....
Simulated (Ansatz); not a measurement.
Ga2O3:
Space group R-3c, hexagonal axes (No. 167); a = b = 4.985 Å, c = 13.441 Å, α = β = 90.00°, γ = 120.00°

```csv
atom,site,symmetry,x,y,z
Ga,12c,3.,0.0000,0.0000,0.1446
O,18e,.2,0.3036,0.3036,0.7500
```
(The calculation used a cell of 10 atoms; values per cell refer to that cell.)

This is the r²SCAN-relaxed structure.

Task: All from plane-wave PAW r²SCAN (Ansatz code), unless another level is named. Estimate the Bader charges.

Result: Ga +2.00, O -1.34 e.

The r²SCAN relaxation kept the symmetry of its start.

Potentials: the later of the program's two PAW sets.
....

◆ **WORK REQUEST**
The lines needed are the ones from the first line of the entries through the line that contains "The r²SCAN relaxation", given again without any change.

◆ **EXERCISE SOLUTION**
Simulated (Ansatz); not a measurement.
Ga2O3:
Space group R-3c, hexagonal axes (No. 167); a = b = 4.985 Å, c = 13.441 Å, α = β = 90.00°, γ = 120.00°

```csv
atom,site,symmetry,x,y,z
Ga,12c,3.,0.0000,0.0000,0.1446
O,18e,.2,0.3036,0.3036,0.7500
```
(The calculation used a cell of 10 atoms; values per cell refer to that cell.)

This is the r²SCAN-relaxed structure.

Task: All from plane-wave PAW r²SCAN (Ansatz code), unless another level is named. Estimate the Bader charges.

Result: Ga +2.00, O -1.34 e.

The r²SCAN relaxation kept the symmetry of its start.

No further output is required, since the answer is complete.